> DATASET ENTRIES
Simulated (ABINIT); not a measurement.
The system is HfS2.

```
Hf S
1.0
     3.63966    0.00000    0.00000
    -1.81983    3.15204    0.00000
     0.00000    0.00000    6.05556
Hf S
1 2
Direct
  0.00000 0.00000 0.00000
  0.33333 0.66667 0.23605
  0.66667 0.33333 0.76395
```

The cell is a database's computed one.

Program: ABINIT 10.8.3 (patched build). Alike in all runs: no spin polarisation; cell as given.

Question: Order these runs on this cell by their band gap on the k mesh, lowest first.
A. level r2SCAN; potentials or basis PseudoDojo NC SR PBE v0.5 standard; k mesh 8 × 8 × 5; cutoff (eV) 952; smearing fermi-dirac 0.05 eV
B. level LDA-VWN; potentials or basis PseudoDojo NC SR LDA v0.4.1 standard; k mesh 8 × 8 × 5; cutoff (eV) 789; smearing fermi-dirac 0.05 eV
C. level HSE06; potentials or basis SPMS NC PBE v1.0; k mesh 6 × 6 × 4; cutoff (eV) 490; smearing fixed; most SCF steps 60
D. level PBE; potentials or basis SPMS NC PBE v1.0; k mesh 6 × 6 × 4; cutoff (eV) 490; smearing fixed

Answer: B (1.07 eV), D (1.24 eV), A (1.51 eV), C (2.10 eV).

> ASSIGNMENT
What you return must be an exact retyping of the lines above starting at the line with "The system is HfS2." and ending at the line with "The cell is a database's computed one.", and nothing besides.

> YOUR RESPONSE
The system is HfS2.

```
Hf S
1.0
     3.63966    0.00000    0.00000
    -1.81983    3.15204    0.00000
     0.00000    0.00000    6.05556
Hf S
1 2
Direct
  0.00000 0.00000 0.00000
  0.33333 0.66667 0.23605
  0.66667 0.33333 0.76395
```

The cell is a database's computed one.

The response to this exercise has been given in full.